>>

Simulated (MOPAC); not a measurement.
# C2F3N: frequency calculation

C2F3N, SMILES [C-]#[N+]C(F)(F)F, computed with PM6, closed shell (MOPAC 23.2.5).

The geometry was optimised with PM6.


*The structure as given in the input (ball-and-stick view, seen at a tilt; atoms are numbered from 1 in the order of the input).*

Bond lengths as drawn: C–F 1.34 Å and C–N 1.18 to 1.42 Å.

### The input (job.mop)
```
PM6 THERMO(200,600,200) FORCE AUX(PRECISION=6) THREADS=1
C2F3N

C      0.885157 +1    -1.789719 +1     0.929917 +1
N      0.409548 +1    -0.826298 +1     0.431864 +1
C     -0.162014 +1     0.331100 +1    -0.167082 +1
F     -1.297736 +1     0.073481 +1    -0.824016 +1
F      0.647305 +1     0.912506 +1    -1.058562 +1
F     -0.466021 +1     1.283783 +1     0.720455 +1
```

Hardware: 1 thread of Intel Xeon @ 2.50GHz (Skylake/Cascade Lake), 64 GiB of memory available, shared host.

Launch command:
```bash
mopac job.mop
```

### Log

<<

Print, please, the lines from the first line of the material through the line that contains "of the input).*", exactly as written and with nothing added.

Simulated (MOPAC); not a measurement.
# C2F3N: frequency calculation

C2F3N, SMILES [C-]#[N+]C(F)(F)F, computed with PM6, closed shell (MOPAC 23.2.5).

The geometry was optimised with PM6.


*The structure as given in the input (ball-and-stick view, seen at a tilt; atoms are numbered from 1 in the order of the input).*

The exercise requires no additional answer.